REQUIRED ACTION
Reproduce the material that follows, please, but only from its first line to the line containing "The species is Si2H6.", inclusive.

GIVEN ENTRIES
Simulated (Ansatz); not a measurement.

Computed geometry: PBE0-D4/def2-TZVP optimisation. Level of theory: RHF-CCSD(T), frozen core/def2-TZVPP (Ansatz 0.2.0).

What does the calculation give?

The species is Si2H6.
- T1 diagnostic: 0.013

WORKED SOLUTION
Simulated (Ansatz); not a measurement.

Computed geometry: PBE0-D4/def2-TZVP optimisation. Level of theory: RHF-CCSD(T), frozen core/def2-TZVPP (Ansatz 0.2.0).

What does the calculation give?

The species is Si2H6.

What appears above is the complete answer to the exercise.